┌──

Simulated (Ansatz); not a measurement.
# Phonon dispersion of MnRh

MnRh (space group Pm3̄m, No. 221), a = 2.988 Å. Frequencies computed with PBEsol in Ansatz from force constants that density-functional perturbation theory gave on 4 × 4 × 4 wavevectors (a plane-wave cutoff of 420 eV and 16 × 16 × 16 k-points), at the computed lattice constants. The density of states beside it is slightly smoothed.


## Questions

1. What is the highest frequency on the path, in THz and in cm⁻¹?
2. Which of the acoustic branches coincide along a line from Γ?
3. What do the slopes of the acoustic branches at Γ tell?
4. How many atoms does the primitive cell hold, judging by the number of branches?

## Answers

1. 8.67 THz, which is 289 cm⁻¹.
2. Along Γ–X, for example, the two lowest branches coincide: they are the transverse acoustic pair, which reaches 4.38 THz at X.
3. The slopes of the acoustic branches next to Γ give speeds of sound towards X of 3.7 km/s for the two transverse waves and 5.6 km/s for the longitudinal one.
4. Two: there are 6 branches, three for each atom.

└──

# Brief
Output the material again, line for line.

# Response
Simulated (Ansatz); not a measurement.
# Phonon dispersion of MnRh

MnRh (space group Pm3̄m, No. 221), a = 2.988 Å. Frequencies computed with PBEsol in Ansatz from force constants that density-functional perturbation theory gave on 4 × 4 × 4 wavevectors (a plane-wave cutoff of 420 eV and 16 × 16 × 16 k-points), at the computed lattice constants. The density of states beside it is slightly smoothed.


## Questions

1. What is the highest frequency on the path, in THz and in cm⁻¹?
2. Which of the acoustic branches coincide along a line from Γ?
3. What do the slopes of the acoustic branches at Γ tell?
4. How many atoms does the primitive cell hold, judging by the number of branches?

## Answers

1. 8.67 THz, which is 289 cm⁻¹.
2. Along Γ–X, for example, the two lowest branches coincide: they are the transverse acoustic pair, which reaches 4.38 THz at X.
3. The slopes of the acoustic branches next to Γ give speeds of sound towards X of 3.7 km/s for the two transverse waves and 5.6 km/s for the longitudinal one.
4. Two: there are 6 branches, three for each atom.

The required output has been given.